## ASSIGNMENT:
Transcribe the listing below only from the line with "Problem. Fit the" up to and including the line with "The cell was".

## EXTRACTED RECORDS:
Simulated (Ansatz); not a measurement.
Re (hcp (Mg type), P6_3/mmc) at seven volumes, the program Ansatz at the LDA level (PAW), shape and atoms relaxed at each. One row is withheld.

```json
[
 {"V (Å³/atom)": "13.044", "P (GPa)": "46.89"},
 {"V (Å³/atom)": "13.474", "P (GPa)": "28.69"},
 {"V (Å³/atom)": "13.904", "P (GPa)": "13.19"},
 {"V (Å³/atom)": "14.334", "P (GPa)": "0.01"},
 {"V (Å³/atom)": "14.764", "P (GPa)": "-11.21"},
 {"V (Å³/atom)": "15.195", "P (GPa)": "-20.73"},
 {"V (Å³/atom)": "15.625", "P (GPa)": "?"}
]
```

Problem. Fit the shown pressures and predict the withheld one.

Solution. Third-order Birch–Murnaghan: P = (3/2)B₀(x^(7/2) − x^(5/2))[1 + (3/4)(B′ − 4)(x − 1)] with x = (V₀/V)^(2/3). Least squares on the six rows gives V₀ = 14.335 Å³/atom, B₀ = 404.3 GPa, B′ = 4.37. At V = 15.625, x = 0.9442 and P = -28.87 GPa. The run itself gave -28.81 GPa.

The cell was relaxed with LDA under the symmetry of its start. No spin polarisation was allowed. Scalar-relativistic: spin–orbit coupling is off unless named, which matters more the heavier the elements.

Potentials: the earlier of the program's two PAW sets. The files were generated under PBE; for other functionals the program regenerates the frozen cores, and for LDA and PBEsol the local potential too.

## TASK ANSWER:
Problem. Fit the shown pressures and predict the withheld one.

Solution. Third-order Birch–Murnaghan: P = (3/2)B₀(x^(7/2) − x^(5/2))[1 + (3/4)(B′ − 4)(x − 1)] with x = (V₀/V)^(2/3). Least squares on the six rows gives V₀ = 14.335 Å³/atom, B₀ = 404.3 GPa, B′ = 4.37. At V = 15.625, x = 0.9442 and P = -28.87 GPa. The run itself gave -28.81 GPa.

The cell was relaxed with LDA under the symmetry of its start. No spin polarisation was allowed. Scalar-relativistic: spin–orbit coupling is off unless named, which matters more the heavier the elements.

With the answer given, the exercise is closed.